## Records provided
────────

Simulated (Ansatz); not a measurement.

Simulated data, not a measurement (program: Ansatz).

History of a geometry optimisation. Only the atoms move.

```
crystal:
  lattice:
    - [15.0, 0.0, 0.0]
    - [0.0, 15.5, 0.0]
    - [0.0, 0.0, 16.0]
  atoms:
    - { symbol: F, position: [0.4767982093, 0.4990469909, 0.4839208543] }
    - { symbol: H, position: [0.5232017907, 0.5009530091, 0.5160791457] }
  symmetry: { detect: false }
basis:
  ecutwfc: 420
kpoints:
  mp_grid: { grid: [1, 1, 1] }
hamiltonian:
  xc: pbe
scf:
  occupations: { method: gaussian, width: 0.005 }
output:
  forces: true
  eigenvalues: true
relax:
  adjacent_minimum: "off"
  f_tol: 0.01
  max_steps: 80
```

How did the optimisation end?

────────

Reproduce the whole listing, exactly.

## Your solution
Simulated (Ansatz); not a measurement.

Simulated data, not a measurement (program: Ansatz).

History of a geometry optimisation. Only the atoms move.

```
crystal:
  lattice:
    - [15.0, 0.0, 0.0]
    - [0.0, 15.5, 0.0]
    - [0.0, 0.0, 16.0]
  atoms:
    - { symbol: F, position: [0.4767982093, 0.4990469909, 0.4839208543] }
    - { symbol: H, position: [0.5232017907, 0.5009530091, 0.5160791457] }
  symmetry: { detect: false }
basis:
  ecutwfc: 420
kpoints:
  mp_grid: { grid: [1, 1, 1] }
hamiltonian:
  xc: pbe
scf:
  occupations: { method: gaussian, width: 0.005 }
output:
  forces: true
  eigenvalues: true
relax:
  adjacent_minimum: "off"
  f_tol: 0.01
  max_steps: 80
```

How did the optimisation end?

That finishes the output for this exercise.